**Input data**
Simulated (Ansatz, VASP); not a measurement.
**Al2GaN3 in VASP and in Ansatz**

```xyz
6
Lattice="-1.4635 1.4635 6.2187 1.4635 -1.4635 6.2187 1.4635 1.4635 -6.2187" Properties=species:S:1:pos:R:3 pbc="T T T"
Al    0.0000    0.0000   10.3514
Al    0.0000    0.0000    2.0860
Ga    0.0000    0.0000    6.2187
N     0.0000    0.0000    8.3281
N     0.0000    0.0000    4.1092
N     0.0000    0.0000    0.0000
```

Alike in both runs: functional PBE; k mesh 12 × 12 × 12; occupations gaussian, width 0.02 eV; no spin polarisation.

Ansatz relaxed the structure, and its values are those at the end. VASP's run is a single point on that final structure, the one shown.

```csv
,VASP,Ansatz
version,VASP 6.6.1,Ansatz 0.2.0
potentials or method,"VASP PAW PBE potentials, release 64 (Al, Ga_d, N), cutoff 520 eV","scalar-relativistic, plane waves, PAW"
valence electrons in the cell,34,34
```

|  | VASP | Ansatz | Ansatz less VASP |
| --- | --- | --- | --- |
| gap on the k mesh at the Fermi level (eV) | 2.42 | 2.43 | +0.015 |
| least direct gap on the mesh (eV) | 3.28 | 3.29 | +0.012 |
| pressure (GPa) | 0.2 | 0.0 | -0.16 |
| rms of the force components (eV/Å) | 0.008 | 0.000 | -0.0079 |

**Work item**
Output all of the listing exactly as written.

**Exercise output**
Simulated (Ansatz, VASP); not a measurement.
**Al2GaN3 in VASP and in Ansatz**

```xyz
6
Lattice="-1.4635 1.4635 6.2187 1.4635 -1.4635 6.2187 1.4635 1.4635 -6.2187" Properties=species:S:1:pos:R:3 pbc="T T T"
Al    0.0000    0.0000   10.3514
Al    0.0000    0.0000    2.0860
Ga    0.0000    0.0000    6.2187
N     0.0000    0.0000    8.3281
N     0.0000    0.0000    4.1092
N     0.0000    0.0000    0.0000
```

Alike in both runs: functional PBE; k mesh 12 × 12 × 12; occupations gaussian, width 0.02 eV; no spin polarisation.

Ansatz relaxed the structure, and its values are those at the end. VASP's run is a single point on that final structure, the one shown.

```csv
,VASP,Ansatz
version,VASP 6.6.1,Ansatz 0.2.0
potentials or method,"VASP PAW PBE potentials, release 64 (Al, Ga_d, N), cutoff 520 eV","scalar-relativistic, plane waves, PAW"
valence electrons in the cell,34,34
```

|  | VASP | Ansatz | Ansatz less VASP |
| --- | --- | --- | --- |
| gap on the k mesh at the Fermi level (eV) | 2.42 | 2.43 | +0.015 |
| least direct gap on the mesh (eV) | 3.28 | 3.29 | +0.012 |
| pressure (GPa) | 0.2 | 0.0 | -0.16 |
| rms of the force components (eV/Å) | 0.008 | 0.000 | -0.0079 |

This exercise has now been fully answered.